WORK ITEM – Your answer must consist of exactly the lines below, starting with the line with "1.95 | R3m |" and going on through the line with "Question: How does", and nothing else.

:: THE DATA
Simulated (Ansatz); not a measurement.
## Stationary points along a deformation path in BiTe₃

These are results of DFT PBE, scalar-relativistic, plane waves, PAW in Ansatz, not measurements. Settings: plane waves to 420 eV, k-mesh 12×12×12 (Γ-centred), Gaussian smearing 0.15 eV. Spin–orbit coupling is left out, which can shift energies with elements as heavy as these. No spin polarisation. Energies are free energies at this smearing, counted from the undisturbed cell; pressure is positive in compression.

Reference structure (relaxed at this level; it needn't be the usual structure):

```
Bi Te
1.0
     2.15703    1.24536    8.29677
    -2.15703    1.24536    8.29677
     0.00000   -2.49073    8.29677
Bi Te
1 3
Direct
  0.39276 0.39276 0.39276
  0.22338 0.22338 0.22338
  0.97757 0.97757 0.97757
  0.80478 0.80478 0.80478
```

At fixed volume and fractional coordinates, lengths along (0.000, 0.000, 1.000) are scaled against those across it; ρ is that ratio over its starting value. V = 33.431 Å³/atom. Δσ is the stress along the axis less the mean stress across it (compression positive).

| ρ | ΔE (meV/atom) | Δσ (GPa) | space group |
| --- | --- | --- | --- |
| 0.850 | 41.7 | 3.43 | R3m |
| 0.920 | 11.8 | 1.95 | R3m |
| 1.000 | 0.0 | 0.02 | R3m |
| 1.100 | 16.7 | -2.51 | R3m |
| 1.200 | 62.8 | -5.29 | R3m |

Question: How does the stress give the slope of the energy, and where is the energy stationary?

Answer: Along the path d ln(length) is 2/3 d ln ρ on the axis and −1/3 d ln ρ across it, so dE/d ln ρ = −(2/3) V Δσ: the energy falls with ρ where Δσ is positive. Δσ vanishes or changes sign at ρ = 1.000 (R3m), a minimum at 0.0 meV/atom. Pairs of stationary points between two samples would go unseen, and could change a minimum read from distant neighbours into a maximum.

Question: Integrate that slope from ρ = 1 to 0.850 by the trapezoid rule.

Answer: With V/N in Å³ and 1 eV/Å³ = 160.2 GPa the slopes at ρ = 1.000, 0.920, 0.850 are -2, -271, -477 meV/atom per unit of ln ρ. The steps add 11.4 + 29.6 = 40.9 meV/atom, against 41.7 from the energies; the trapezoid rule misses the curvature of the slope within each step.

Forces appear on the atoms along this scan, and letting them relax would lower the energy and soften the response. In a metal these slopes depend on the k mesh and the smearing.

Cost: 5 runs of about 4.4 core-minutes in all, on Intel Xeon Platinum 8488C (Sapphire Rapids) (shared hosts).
::::

EXERCISE ANSWER –
| 0.920 | 11.8 | 1.95 | R3m |
| 1.000 | 0.0 | 0.02 | R3m |
| 1.100 | 16.7 | -2.51 | R3m |
| 1.200 | 62.8 | -5.29 | R3m |

Question: How does the stress give the slope of the energy, and where is the energy stationary?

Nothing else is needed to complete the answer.